◆ Work item:
Reproduce the first line of the material below and each line after it, exactly, through the line containing "Input for VASP", and give nothing more.

◆ Entries provided:
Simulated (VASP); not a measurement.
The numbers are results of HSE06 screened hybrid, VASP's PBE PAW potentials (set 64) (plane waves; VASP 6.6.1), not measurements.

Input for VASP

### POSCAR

◆ Response:
Simulated (VASP); not a measurement.
The numbers are results of HSE06 screened hybrid, VASP's PBE PAW potentials (set 64) (plane waves; VASP 6.6.1), not measurements.

Input for VASP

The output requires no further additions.